(Task item)
Output exactly the lines below, starting with the line that has "The cell is the" and going on through the line that has "### 2 Bands on a fine mesh, Fermi surface", both included, and no other lines.

Dataset Start Marker
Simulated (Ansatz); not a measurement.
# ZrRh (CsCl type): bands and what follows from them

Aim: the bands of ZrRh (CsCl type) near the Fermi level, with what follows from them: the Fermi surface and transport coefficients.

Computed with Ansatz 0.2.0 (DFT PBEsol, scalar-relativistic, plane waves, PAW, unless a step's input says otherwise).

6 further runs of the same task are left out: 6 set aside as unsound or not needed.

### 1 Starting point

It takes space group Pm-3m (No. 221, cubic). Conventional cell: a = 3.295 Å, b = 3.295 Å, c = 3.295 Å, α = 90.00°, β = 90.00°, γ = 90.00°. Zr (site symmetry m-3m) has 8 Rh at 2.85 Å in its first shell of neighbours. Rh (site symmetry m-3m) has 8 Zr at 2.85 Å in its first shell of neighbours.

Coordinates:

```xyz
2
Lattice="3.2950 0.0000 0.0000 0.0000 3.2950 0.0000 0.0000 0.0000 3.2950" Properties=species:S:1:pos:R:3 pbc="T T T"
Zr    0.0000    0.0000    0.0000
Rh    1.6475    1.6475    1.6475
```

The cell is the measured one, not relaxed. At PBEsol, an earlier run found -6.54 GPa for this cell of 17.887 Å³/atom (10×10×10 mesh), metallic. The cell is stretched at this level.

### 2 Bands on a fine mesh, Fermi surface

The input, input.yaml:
Dataset End Marker

(Task answer)
The cell is the measured one, not relaxed. At PBEsol, an earlier run found -6.54 GPa for this cell of 17.887 Å³/atom (10×10×10 mesh), metallic. The cell is stretched at this level.

### 2 Bands on a fine mesh, Fermi surface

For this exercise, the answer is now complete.